= Beginning of Section =

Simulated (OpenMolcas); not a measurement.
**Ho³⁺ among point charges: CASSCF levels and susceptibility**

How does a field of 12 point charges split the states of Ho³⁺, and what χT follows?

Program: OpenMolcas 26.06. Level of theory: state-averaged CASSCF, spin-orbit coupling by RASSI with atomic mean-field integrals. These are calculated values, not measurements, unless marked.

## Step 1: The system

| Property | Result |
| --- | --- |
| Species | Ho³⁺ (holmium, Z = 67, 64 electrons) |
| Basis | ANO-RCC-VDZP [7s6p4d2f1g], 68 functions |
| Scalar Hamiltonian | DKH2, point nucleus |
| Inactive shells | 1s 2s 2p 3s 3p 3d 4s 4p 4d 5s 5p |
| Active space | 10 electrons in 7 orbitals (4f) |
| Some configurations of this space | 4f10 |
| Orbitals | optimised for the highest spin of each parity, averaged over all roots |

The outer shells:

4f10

= End of Section =

Reply with an exact transcription of the material above.

Simulated (OpenMolcas); not a measurement.
**Ho³⁺ among point charges: CASSCF levels and susceptibility**

How does a field of 12 point charges split the states of Ho³⁺, and what χT follows?

Program: OpenMolcas 26.06. Level of theory: state-averaged CASSCF, spin-orbit coupling by RASSI with atomic mean-field integrals. These are calculated values, not measurements, unless marked.

## Step 1: The system

| Property | Result |
| --- | --- |
| Species | Ho³⁺ (holmium, Z = 67, 64 electrons) |
| Basis | ANO-RCC-VDZP [7s6p4d2f1g], 68 functions |
| Scalar Hamiltonian | DKH2, point nucleus |
| Inactive shells | 1s 2s 2p 3s 3p 3d 4s 4p 4d 5s 5p |
| Active space | 10 electrons in 7 orbitals (4f) |
| Some configurations of this space | 4f10 |
| Orbitals | optimised for the highest spin of each parity, averaged over all roots |

The outer shells:

4f10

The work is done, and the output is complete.